| Requirement |
Down to the last character, transcribe every record.

(Given records)
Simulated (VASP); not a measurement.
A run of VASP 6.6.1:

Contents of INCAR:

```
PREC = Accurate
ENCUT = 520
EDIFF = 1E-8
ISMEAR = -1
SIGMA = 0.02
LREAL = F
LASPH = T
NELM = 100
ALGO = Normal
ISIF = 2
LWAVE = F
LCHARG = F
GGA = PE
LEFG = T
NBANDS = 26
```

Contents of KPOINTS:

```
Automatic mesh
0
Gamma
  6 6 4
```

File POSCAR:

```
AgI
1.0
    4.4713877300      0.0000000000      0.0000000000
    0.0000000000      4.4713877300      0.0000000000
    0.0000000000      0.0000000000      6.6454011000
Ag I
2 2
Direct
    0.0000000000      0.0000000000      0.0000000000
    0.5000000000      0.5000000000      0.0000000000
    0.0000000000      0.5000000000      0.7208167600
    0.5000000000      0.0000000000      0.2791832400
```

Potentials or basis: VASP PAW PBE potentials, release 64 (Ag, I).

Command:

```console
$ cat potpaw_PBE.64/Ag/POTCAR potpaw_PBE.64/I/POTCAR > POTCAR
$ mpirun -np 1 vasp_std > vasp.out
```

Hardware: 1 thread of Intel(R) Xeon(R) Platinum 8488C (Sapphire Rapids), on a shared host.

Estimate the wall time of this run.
(End Given records)

| Answer box |
Simulated (VASP); not a measurement.
A run of VASP 6.6.1:

Contents of INCAR:

```
PREC = Accurate
ENCUT = 520
EDIFF = 1E-8
ISMEAR = -1
SIGMA = 0.02
LREAL = F
LASPH = T
NELM = 100
ALGO = Normal
ISIF = 2
LWAVE = F
LCHARG = F
GGA = PE
LEFG = T
NBANDS = 26
```

Contents of KPOINTS:

```
Automatic mesh
0
Gamma
  6 6 4
```

File POSCAR:

```
AgI
1.0
    4.4713877300      0.0000000000      0.0000000000
    0.0000000000      4.4713877300      0.0000000000
    0.0000000000      0.0000000000      6.6454011000
Ag I
2 2
Direct
    0.0000000000      0.0000000000      0.0000000000
    0.5000000000      0.5000000000      0.0000000000
    0.0000000000      0.5000000000      0.7208167600
    0.5000000000      0.0000000000      0.2791832400
```

Potentials or basis: VASP PAW PBE potentials, release 64 (Ag, I).

Command:

```console
$ cat potpaw_PBE.64/Ag/POTCAR potpaw_PBE.64/I/POTCAR > POTCAR
$ mpirun -np 1 vasp_std > vasp.out
```

Hardware: 1 thread of Intel(R) Xeon(R) Platinum 8488C (Sapphire Rapids), on a shared host.

Estimate the wall time of this run.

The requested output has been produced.